Each entry is to be restated word for word, with nothing omitted.

EXTRACTED DATA →
>>>

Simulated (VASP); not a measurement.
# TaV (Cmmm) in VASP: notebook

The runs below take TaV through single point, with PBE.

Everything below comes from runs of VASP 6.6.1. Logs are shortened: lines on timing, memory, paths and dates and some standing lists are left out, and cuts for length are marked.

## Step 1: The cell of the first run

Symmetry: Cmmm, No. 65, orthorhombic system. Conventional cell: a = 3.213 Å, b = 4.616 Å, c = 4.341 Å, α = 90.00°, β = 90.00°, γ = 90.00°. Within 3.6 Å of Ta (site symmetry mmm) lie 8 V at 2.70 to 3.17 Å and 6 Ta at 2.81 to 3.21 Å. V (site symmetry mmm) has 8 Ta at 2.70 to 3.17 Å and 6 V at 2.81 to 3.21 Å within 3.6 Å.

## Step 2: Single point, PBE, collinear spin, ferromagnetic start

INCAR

<<<

YOUR SOLUTION →
Simulated (VASP); not a measurement.
# TaV (Cmmm) in VASP: notebook

The runs below take TaV through single point, with PBE.

Everything below comes from runs of VASP 6.6.1. Logs are shortened: lines on timing, memory, paths and dates and some standing lists are left out, and cuts for length are marked.

## Step 1: The cell of the first run

Symmetry: Cmmm, No. 65, orthorhombic system. Conventional cell: a = 3.213 Å, b = 4.616 Å, c = 4.341 Å, α = 90.00°, β = 90.00°, γ = 90.00°. Within 3.6 Å of Ta (site symmetry mmm) lie 8 V at 2.70 to 3.17 Å and 6 Ta at 2.81 to 3.21 Å. V (site symmetry mmm) has 8 Ta at 2.70 to 3.17 Å and 6 V at 2.81 to 3.21 Å within 3.6 Å.

## Step 2: Single point, PBE, collinear spin, ferromagnetic start

INCAR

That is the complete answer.